* _Data for analysis_:
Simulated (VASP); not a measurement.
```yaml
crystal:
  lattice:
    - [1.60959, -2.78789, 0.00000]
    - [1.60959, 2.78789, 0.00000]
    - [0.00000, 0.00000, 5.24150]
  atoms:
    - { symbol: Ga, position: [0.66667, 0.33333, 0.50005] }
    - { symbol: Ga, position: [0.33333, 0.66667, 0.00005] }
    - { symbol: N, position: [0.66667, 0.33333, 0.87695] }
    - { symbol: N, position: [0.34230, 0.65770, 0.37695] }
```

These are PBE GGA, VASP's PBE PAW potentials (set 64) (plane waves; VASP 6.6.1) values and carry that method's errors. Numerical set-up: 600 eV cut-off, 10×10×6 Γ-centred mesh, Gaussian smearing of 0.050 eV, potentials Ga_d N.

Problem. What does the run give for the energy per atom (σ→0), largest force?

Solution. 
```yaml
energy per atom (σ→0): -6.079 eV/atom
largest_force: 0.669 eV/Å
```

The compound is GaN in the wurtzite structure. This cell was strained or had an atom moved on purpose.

* _Assignment_: Retype, exactly as written, everything from the first line of the data above through the line containing "These are PBE". Nothing else should appear.

* _Response area_:
Simulated (VASP); not a measurement.
```yaml
crystal:
  lattice:
    - [1.60959, -2.78789, 0.00000]
    - [1.60959, 2.78789, 0.00000]
    - [0.00000, 0.00000, 5.24150]
  atoms:
    - { symbol: Ga, position: [0.66667, 0.33333, 0.50005] }
    - { symbol: Ga, position: [0.33333, 0.66667, 0.00005] }
    - { symbol: N, position: [0.66667, 0.33333, 0.87695] }
    - { symbol: N, position: [0.34230, 0.65770, 0.37695] }
```

These are PBE GGA, VASP's PBE PAW potentials (set 64) (plane waves; VASP 6.6.1) values and carry that method's errors. Numerical set-up: 600 eV cut-off, 10×10×6 Γ-centred mesh, Gaussian smearing of 0.050 eV, potentials Ga_d N.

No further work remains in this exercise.